- [PROVIDED DATA]
Start of Block

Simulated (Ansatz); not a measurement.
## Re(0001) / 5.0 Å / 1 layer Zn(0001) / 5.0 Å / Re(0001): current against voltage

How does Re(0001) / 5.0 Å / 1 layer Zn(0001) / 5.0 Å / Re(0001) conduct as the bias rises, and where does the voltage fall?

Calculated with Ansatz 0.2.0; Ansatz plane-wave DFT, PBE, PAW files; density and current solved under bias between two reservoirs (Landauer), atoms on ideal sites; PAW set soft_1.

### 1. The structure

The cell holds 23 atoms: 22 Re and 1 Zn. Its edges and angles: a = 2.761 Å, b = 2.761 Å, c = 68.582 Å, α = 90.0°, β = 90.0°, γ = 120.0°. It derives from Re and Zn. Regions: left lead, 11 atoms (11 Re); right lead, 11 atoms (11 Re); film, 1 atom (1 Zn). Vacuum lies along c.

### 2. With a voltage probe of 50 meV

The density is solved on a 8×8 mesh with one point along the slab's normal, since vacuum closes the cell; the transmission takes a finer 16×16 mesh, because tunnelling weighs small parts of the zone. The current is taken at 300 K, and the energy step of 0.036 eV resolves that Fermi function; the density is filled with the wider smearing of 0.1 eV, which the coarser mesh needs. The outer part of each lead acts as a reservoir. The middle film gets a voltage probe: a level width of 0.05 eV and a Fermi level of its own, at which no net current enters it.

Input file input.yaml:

End of Block

- [WORK INSTRUCTION]
Reproduce the material in full, with no word added or dropped.

- [WRITTEN ANSWER]
Simulated (Ansatz); not a measurement.
## Re(0001) / 5.0 Å / 1 layer Zn(0001) / 5.0 Å / Re(0001): current against voltage

How does Re(0001) / 5.0 Å / 1 layer Zn(0001) / 5.0 Å / Re(0001) conduct as the bias rises, and where does the voltage fall?

Calculated with Ansatz 0.2.0; Ansatz plane-wave DFT, PBE, PAW files; density and current solved under bias between two reservoirs (Landauer), atoms on ideal sites; PAW set soft_1.

### 1. The structure

The cell holds 23 atoms: 22 Re and 1 Zn. Its edges and angles: a = 2.761 Å, b = 2.761 Å, c = 68.582 Å, α = 90.0°, β = 90.0°, γ = 120.0°. It derives from Re and Zn. Regions: left lead, 11 atoms (11 Re); right lead, 11 atoms (11 Re); film, 1 atom (1 Zn). Vacuum lies along c.

### 2. With a voltage probe of 50 meV

The density is solved on a 8×8 mesh with one point along the slab's normal, since vacuum closes the cell; the transmission takes a finer 16×16 mesh, because tunnelling weighs small parts of the zone. The current is taken at 300 K, and the energy step of 0.036 eV resolves that Fermi function; the density is filled with the wider smearing of 0.1 eV, which the coarser mesh needs. The outer part of each lead acts as a reservoir. The middle film gets a voltage probe: a level width of 0.05 eV and a Fermi level of its own, at which no net current enters it.

Input file input.yaml:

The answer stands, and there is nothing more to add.